__Action item__.
Set down the material exactly as given, please, from its first line through the line that includes "Wanted: what a".

[Opening Records shown section]
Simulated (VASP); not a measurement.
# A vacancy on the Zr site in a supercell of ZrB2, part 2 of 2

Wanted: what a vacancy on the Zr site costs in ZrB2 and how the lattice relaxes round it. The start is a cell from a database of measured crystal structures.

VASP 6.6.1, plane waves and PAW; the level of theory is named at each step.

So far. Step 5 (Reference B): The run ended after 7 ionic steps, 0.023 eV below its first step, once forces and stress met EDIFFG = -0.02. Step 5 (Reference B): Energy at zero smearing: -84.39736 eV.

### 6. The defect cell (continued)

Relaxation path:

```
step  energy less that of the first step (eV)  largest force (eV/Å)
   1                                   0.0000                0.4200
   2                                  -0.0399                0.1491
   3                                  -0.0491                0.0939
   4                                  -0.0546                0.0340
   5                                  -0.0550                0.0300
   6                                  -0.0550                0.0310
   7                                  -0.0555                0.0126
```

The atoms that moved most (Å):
[Closing Records shown section]

__Problem solution__.
Simulated (VASP); not a measurement.
# A vacancy on the Zr site in a supercell of ZrB2, part 2 of 2

Wanted: what a vacancy on the Zr site costs in ZrB2 and how the lattice relaxes round it. The start is a cell from a database of measured crystal structures.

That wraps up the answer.